▶ _TASK ITEM_
Reproduce only the top of the records, down to and including the line containing "Its results: band".

▶ _DATASET ENTRIES_
══════════
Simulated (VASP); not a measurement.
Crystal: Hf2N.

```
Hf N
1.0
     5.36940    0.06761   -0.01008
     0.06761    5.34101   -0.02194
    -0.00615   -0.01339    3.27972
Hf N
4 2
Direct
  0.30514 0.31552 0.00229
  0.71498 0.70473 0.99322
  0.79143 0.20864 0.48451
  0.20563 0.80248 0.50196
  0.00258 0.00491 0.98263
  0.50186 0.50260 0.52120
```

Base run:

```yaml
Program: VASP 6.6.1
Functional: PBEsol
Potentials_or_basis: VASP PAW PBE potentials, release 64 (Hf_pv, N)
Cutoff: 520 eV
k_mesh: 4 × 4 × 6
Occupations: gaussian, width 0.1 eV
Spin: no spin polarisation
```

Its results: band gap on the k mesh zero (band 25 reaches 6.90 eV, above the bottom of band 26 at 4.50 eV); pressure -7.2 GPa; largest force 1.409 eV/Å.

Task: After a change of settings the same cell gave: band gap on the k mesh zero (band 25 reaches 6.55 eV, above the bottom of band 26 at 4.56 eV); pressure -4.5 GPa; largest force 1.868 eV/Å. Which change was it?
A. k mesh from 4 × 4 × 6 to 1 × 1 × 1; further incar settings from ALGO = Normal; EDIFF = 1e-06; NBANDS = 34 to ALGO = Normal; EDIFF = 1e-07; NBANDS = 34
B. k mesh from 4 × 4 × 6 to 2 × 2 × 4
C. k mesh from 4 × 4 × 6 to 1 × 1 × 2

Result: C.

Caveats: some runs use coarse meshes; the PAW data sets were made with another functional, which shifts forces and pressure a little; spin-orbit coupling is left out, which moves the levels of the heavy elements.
══════════

▶ _RESPONSE BOX_
Simulated (VASP); not a measurement.
Crystal: Hf2N.

```
Hf N
1.0
     5.36940    0.06761   -0.01008
     0.06761    5.34101   -0.02194
    -0.00615   -0.01339    3.27972
Hf N
4 2
Direct
  0.30514 0.31552 0.00229
  0.71498 0.70473 0.99322
  0.79143 0.20864 0.48451
  0.20563 0.80248 0.50196
  0.00258 0.00491 0.98263
  0.50186 0.50260 0.52120
```

Base run:

```yaml
Program: VASP 6.6.1
Functional: PBEsol
Potentials_or_basis: VASP PAW PBE potentials, release 64 (Hf_pv, N)
Cutoff: 520 eV
k_mesh: 4 × 4 × 6
Occupations: gaussian, width 0.1 eV
Spin: no spin polarisation
```

Its results: band gap on the k mesh zero (band 25 reaches 6.90 eV, above the bottom of band 26 at 4.50 eV); pressure -7.2 GPa; largest force 1.409 eV/Å.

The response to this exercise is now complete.